== Segment start ==

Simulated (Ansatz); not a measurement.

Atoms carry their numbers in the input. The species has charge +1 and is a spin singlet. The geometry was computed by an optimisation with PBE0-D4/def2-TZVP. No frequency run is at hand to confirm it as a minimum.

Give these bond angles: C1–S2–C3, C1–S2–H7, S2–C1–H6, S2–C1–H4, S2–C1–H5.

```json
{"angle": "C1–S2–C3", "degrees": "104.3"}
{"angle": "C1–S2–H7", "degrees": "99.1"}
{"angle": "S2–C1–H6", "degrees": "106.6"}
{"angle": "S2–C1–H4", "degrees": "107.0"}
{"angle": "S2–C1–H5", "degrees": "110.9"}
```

== Segment end ==

### WORK REQUEST
What are the exact lines from the beginning of the material through the line containing "Atoms carry their"? Write out those lines alone.

### EXPECTED ANSWER
Simulated (Ansatz); not a measurement.

Atoms carry their numbers in the input. The species has charge +1 and is a spin singlet. The geometry was computed by an optimisation with PBE0-D4/def2-TZVP. No frequency run is at hand to confirm it as a minimum.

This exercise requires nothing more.